_WORK TASK:_
In the listing below, find the line with "Cell A: NbP", then repeat exactly every line from the top through that one.

[SUPPLIED INFORMATION]
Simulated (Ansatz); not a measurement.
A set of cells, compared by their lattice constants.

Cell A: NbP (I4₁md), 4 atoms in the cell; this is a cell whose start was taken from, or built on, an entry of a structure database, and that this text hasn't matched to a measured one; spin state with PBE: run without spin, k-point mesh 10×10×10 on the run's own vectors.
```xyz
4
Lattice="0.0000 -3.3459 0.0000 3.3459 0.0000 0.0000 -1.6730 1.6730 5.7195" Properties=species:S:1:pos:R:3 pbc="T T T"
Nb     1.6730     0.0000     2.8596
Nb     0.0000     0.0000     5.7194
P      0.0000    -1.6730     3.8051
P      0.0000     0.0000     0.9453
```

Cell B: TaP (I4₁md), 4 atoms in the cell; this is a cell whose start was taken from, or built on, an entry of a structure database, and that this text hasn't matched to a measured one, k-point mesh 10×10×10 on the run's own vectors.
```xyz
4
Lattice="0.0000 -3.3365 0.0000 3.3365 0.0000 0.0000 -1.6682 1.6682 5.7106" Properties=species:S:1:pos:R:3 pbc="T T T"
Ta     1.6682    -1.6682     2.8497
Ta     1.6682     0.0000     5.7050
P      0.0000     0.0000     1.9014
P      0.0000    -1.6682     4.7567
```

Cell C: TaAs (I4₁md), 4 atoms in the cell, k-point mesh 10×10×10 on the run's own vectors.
[/SUPPLIED INFORMATION]

_RESPONSE AREA:_
Simulated (Ansatz); not a measurement.
A set of cells, compared by their lattice constants.

Cell A: NbP (I4₁md), 4 atoms in the cell; this is a cell whose start was taken from, or built on, an entry of a structure database, and that this text hasn't matched to a measured one; spin state with PBE: run without spin, k-point mesh 10×10×10 on the run's own vectors.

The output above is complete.